Every line of the data, first to last, must be written out unchanged.

—————

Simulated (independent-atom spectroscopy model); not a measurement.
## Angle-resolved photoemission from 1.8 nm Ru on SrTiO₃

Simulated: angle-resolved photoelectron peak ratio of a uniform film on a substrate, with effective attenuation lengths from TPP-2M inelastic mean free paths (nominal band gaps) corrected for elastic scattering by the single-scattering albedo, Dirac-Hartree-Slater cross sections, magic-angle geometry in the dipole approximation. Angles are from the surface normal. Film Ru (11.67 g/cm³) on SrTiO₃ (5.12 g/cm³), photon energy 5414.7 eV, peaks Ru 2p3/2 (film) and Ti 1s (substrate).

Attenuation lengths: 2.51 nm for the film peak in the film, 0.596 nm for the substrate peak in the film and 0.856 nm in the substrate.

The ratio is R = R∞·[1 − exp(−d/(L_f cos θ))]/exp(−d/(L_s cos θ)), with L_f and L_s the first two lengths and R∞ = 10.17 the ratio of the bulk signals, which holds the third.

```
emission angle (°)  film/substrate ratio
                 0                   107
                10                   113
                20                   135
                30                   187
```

—————

**Answer area**
Simulated (independent-atom spectroscopy model); not a measurement.
## Angle-resolved photoemission from 1.8 nm Ru on SrTiO₃

Simulated: angle-resolved photoelectron peak ratio of a uniform film on a substrate, with effective attenuation lengths from TPP-2M inelastic mean free paths (nominal band gaps) corrected for elastic scattering by the single-scattering albedo, Dirac-Hartree-Slater cross sections, magic-angle geometry in the dipole approximation. Angles are from the surface normal. Film Ru (11.67 g/cm³) on SrTiO₃ (5.12 g/cm³), photon energy 5414.7 eV, peaks Ru 2p3/2 (film) and Ti 1s (substrate).

Attenuation lengths: 2.51 nm for the film peak in the film, 0.596 nm for the substrate peak in the film and 0.856 nm in the substrate.

The ratio is R = R∞·[1 − exp(−d/(L_f cos θ))]/exp(−d/(L_s cos θ)), with L_f and L_s the first two lengths and R∞ = 10.17 the ratio of the bulk signals, which holds the third.

```
emission angle (°)  film/substrate ratio
                 0                   107
                10                   113
                20                   135
                30                   187
```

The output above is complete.